> **Assignment**:
Return every line from the one with "Computed with Ansatz" through the one with "### Step 1. The structure", inclusive, exactly as it appears below.

> **The data**:
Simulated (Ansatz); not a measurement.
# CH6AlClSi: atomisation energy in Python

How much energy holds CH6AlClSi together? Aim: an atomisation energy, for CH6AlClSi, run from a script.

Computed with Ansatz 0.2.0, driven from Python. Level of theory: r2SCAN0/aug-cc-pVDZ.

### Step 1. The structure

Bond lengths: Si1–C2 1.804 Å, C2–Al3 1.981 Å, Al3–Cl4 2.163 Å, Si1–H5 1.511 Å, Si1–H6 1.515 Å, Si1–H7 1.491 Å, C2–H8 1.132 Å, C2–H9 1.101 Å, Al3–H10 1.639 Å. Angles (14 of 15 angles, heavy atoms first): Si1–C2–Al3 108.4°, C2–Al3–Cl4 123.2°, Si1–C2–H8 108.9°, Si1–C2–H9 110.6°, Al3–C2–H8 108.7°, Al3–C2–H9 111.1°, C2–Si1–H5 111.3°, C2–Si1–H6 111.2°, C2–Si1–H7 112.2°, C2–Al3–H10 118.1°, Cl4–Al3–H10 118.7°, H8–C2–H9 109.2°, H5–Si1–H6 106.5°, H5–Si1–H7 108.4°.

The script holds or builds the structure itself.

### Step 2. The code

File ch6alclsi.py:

> **Result**:
Computed with Ansatz 0.2.0, driven from Python. Level of theory: r2SCAN0/aug-cc-pVDZ.

### Step 1. The structure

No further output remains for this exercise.